* _SUPPLIED DATA_:
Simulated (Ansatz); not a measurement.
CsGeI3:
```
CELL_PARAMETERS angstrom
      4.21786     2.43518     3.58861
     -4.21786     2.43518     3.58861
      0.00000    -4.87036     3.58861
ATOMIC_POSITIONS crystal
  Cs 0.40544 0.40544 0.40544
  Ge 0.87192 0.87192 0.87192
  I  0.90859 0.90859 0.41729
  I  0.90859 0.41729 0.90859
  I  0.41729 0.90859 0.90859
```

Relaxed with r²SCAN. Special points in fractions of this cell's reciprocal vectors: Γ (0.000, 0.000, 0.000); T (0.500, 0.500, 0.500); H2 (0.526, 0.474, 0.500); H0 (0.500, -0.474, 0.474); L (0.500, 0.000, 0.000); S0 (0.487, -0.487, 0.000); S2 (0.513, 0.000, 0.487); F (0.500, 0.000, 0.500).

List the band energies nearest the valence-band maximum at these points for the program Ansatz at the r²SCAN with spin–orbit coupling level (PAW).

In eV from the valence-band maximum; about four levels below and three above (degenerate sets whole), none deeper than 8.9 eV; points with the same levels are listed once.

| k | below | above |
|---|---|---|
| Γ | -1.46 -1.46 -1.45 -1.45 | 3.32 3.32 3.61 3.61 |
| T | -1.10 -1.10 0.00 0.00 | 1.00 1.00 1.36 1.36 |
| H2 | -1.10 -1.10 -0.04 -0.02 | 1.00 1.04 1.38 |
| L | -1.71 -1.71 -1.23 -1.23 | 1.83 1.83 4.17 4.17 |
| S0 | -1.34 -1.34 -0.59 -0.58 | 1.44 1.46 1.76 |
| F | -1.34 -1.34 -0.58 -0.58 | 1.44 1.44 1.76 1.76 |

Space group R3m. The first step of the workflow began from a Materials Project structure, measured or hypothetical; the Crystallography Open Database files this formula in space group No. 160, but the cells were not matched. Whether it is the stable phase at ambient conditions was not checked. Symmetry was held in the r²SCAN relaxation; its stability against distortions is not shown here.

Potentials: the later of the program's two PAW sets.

* _ASSIGNED TASK_:
Quote the records above from their first line through the line containing "1.36 1.36 |", both ends included.

* _ANSWER SECTION_:
Simulated (Ansatz); not a measurement.
CsGeI3:
```
CELL_PARAMETERS angstrom
      4.21786     2.43518     3.58861
     -4.21786     2.43518     3.58861
      0.00000    -4.87036     3.58861
ATOMIC_POSITIONS crystal
  Cs 0.40544 0.40544 0.40544
  Ge 0.87192 0.87192 0.87192
  I  0.90859 0.90859 0.41729
  I  0.90859 0.41729 0.90859
  I  0.41729 0.90859 0.90859
```

Relaxed with r²SCAN. Special points in fractions of this cell's reciprocal vectors: Γ (0.000, 0.000, 0.000); T (0.500, 0.500, 0.500); H2 (0.526, 0.474, 0.500); H0 (0.500, -0.474, 0.474); L (0.500, 0.000, 0.000); S0 (0.487, -0.487, 0.000); S2 (0.513, 0.000, 0.487); F (0.500, 0.000, 0.500).

List the band energies nearest the valence-band maximum at these points for the program Ansatz at the r²SCAN with spin–orbit coupling level (PAW).

In eV from the valence-band maximum; about four levels below and three above (degenerate sets whole), none deeper than 8.9 eV; points with the same levels are listed once.

| k | below | above |
|---|---|---|
| Γ | -1.46 -1.46 -1.45 -1.45 | 3.32 3.32 3.61 3.61 |
| T | -1.10 -1.10 0.00 0.00 | 1.00 1.00 1.36 1.36 |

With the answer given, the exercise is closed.